-- Information provided --
════════
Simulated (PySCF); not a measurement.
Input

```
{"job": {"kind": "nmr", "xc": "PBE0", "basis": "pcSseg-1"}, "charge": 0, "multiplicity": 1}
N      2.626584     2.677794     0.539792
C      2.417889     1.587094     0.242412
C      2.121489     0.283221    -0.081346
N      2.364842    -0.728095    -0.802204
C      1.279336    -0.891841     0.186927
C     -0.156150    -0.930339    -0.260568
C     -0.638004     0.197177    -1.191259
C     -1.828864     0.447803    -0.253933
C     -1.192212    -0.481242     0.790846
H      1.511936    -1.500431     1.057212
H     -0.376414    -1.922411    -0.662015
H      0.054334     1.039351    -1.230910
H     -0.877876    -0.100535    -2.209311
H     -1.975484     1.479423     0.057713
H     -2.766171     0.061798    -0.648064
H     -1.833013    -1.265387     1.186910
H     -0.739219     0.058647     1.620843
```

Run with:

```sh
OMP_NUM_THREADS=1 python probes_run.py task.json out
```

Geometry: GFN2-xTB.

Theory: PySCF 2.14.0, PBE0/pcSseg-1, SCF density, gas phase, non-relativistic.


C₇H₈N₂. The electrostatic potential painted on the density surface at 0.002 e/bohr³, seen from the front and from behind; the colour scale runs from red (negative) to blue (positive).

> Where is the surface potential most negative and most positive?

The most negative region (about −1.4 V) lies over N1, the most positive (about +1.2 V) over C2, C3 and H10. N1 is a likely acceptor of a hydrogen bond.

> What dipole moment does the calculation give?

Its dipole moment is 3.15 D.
════════

-- Work item --
Repeat the material above exactly, beginning with its first line and ending with the line that holds "Theory: PySCF 2.14.0, PBE0/pcSseg-1, SCF", and leave out everything else.

-- Answer space --
Simulated (PySCF); not a measurement.
Input

```
{"job": {"kind": "nmr", "xc": "PBE0", "basis": "pcSseg-1"}, "charge": 0, "multiplicity": 1}
N      2.626584     2.677794     0.539792
C      2.417889     1.587094     0.242412
C      2.121489     0.283221    -0.081346
N      2.364842    -0.728095    -0.802204
C      1.279336    -0.891841     0.186927
C     -0.156150    -0.930339    -0.260568
C     -0.638004     0.197177    -1.191259
C     -1.828864     0.447803    -0.253933
C     -1.192212    -0.481242     0.790846
H      1.511936    -1.500431     1.057212
H     -0.376414    -1.922411    -0.662015
H      0.054334     1.039351    -1.230910
H     -0.877876    -0.100535    -2.209311
H     -1.975484     1.479423     0.057713
H     -2.766171     0.061798    -0.648064
H     -1.833013    -1.265387     1.186910
H     -0.739219     0.058647     1.620843
```

Run with:

```sh
OMP_NUM_THREADS=1 python probes_run.py task.json out
```

Geometry: GFN2-xTB.

Theory: PySCF 2.14.0, PBE0/pcSseg-1, SCF density, gas phase, non-relativistic.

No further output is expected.